Within the records below is a range that opens at the line with "σ is the change" and closes at the line with "Task: One run, at". Return that range word for word, both ends included, and only that range.

*** Block opens ***
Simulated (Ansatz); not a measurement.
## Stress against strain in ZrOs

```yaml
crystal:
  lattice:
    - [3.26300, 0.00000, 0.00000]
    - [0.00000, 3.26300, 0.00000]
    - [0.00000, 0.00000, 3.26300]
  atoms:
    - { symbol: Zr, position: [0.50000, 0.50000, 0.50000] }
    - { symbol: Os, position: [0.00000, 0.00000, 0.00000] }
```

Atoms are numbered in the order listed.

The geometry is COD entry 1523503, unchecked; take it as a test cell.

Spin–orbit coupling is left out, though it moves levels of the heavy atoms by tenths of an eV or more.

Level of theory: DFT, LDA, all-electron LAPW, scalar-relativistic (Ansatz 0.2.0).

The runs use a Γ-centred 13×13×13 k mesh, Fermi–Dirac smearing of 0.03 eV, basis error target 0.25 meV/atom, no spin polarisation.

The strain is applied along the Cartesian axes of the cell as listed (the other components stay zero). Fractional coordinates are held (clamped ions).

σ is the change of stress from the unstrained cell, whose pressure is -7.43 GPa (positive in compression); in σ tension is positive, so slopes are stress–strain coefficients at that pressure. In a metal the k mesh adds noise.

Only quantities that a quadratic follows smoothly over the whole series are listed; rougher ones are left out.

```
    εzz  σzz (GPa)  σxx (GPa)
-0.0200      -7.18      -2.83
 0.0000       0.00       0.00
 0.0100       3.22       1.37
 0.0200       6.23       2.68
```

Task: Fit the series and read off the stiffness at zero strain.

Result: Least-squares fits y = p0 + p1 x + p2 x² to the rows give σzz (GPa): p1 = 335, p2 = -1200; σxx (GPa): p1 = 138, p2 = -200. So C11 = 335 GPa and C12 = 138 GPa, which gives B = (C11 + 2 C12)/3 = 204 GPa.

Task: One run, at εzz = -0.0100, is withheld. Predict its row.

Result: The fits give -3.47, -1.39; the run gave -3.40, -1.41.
*** Block closes ***

RESULT:
σ is the change of stress from the unstrained cell, whose pressure is -7.43 GPa (positive in compression); in σ tension is positive, so slopes are stress–strain coefficients at that pressure. In a metal the k mesh adds noise.

Only quantities that a quadratic follows smoothly over the whole series are listed; rougher ones are left out.

```
    εzz  σzz (GPa)  σxx (GPa)
-0.0200      -7.18      -2.83
 0.0000       0.00       0.00
 0.0100       3.22       1.37
 0.0200       6.23       2.68
```

Task: Fit the series and read off the stiffness at zero strain.

Result: Least-squares fits y = p0 + p1 x + p2 x² to the rows give σzz (GPa): p1 = 335, p2 = -1200; σxx (GPa): p1 = 138, p2 = -200. So C11 = 335 GPa and C12 = 138 GPa, which gives B = (C11 + 2 C12)/3 = 204 GPa.

Task: One run, at εzz = -0.0100, is withheld. Predict its row.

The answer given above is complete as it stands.